▸ **ACTION ITEM**
Copying each record below exactly is the whole task.

▸ **DATA EXCERPTS**
%%

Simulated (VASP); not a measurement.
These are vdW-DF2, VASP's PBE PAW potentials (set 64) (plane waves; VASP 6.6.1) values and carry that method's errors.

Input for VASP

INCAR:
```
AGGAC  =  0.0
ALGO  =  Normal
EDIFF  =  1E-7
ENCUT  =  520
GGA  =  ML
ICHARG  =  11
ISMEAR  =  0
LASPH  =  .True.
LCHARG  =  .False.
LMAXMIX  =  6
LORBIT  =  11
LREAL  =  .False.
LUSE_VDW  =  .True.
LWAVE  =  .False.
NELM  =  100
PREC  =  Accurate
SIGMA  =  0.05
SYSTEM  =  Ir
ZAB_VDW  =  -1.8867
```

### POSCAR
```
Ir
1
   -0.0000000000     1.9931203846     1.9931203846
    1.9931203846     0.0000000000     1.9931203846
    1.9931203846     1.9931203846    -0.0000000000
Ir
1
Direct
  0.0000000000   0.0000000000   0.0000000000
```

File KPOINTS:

%%

▸ **ANSWER AREA**
Simulated (VASP); not a measurement.
These are vdW-DF2, VASP's PBE PAW potentials (set 64) (plane waves; VASP 6.6.1) values and carry that method's errors.

Input for VASP

INCAR:
```
AGGAC  =  0.0
ALGO  =  Normal
EDIFF  =  1E-7
ENCUT  =  520
GGA  =  ML
ICHARG  =  11
ISMEAR  =  0
LASPH  =  .True.
LCHARG  =  .False.
LMAXMIX  =  6
LORBIT  =  11
LREAL  =  .False.
LUSE_VDW  =  .True.
LWAVE  =  .False.
NELM  =  100
PREC  =  Accurate
SIGMA  =  0.05
SYSTEM  =  Ir
ZAB_VDW  =  -1.8867
```

### POSCAR
```
Ir
1
   -0.0000000000     1.9931203846     1.9931203846
    1.9931203846     0.0000000000     1.9931203846
    1.9931203846     1.9931203846    -0.0000000000
Ir
1
Direct
  0.0000000000   0.0000000000   0.0000000000
```

File KPOINTS:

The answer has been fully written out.